### ACTION ITEM
Restrict the output to the lines below starting at the one that contains "The system is AcAs." and ending at the one that contains "It took 16 s", and restate them word for word, both ends included.

### STUDY MATERIAL
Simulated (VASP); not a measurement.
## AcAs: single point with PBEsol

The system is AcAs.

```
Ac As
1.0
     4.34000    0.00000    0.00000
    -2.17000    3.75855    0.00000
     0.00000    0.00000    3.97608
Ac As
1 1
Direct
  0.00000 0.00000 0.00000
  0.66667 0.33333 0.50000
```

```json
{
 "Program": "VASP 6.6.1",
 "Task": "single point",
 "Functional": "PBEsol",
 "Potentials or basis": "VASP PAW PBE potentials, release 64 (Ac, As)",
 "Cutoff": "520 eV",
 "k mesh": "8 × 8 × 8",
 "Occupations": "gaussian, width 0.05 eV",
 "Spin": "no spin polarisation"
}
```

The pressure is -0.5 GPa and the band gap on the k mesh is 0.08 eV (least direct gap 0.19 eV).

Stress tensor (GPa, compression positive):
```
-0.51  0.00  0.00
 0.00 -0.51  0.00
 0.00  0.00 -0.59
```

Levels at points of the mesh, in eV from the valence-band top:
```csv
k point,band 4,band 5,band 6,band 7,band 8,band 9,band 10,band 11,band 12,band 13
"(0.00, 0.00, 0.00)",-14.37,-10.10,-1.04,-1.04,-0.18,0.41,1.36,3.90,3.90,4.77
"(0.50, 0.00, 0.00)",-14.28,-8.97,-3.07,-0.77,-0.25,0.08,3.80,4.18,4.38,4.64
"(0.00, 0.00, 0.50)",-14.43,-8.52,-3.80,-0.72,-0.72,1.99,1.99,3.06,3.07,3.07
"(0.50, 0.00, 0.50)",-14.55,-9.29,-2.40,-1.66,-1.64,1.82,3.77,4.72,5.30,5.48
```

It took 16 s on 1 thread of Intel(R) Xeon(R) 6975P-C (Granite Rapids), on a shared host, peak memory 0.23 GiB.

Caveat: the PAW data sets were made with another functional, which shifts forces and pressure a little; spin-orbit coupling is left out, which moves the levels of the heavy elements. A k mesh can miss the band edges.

### REPLY
The system is AcAs.

```
Ac As
1.0
     4.34000    0.00000    0.00000
    -2.17000    3.75855    0.00000
     0.00000    0.00000    3.97608
Ac As
1 1
Direct
  0.00000 0.00000 0.00000
  0.66667 0.33333 0.50000
```

```json
{
 "Program": "VASP 6.6.1",
 "Task": "single point",
 "Functional": "PBEsol",
 "Potentials or basis": "VASP PAW PBE potentials, release 64 (Ac, As)",
 "Cutoff": "520 eV",
 "k mesh": "8 × 8 × 8",
 "Occupations": "gaussian, width 0.05 eV",
 "Spin": "no spin polarisation"
}
```

The pressure is -0.5 GPa and the band gap on the k mesh is 0.08 eV (least direct gap 0.19 eV).

Stress tensor (GPa, compression positive):
```
-0.51  0.00  0.00
 0.00 -0.51  0.00
 0.00  0.00 -0.59
```

Levels at points of the mesh, in eV from the valence-band top:
```csv
k point,band 4,band 5,band 6,band 7,band 8,band 9,band 10,band 11,band 12,band 13
"(0.00, 0.00, 0.00)",-14.37,-10.10,-1.04,-1.04,-0.18,0.41,1.36,3.90,3.90,4.77
"(0.50, 0.00, 0.00)",-14.28,-8.97,-3.07,-0.77,-0.25,0.08,3.80,4.18,4.38,4.64
"(0.00, 0.00, 0.50)",-14.43,-8.52,-3.80,-0.72,-0.72,1.99,1.99,3.06,3.07,3.07
"(0.50, 0.00, 0.50)",-14.55,-9.29,-2.40,-1.66,-1.64,1.82,3.77,4.72,5.30,5.48
```

It took 16 s on 1 thread of Intel(R) Xeon(R) 6975P-C (Granite Rapids), on a shared host, peak memory 0.23 GiB.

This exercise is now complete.